ACTION ITEM:
Start at the line with "- N1-H4, MP2/def2-TZVP: 1.007" in the records below, stop at the line with "- C2-N1-H4, MP2/def2-TZVP: 119.2", and return every line in that span exactly, the two end lines included.

INFORMATION GIVEN:

▽

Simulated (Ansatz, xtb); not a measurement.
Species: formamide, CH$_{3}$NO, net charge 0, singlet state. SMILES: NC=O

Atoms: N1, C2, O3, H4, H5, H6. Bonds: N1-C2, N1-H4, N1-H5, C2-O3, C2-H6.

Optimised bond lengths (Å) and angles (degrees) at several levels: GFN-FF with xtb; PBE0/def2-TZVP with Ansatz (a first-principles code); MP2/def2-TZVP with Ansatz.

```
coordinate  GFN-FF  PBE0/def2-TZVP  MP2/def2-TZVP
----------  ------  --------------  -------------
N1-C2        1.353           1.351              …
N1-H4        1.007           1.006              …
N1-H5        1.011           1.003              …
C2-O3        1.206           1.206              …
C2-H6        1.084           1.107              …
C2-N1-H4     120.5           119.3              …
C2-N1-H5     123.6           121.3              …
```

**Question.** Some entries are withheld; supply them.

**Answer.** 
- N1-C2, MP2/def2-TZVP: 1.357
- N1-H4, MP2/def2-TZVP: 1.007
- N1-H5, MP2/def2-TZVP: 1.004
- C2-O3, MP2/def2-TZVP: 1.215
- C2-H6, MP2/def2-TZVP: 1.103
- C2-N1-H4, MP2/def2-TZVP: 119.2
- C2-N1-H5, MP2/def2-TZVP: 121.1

△

TASK ANSWER:
- N1-H4, MP2/def2-TZVP: 1.007
- N1-H5, MP2/def2-TZVP: 1.004
- C2-O3, MP2/def2-TZVP: 1.215
- C2-H6, MP2/def2-TZVP: 1.103
- C2-N1-H4, MP2/def2-TZVP: 119.2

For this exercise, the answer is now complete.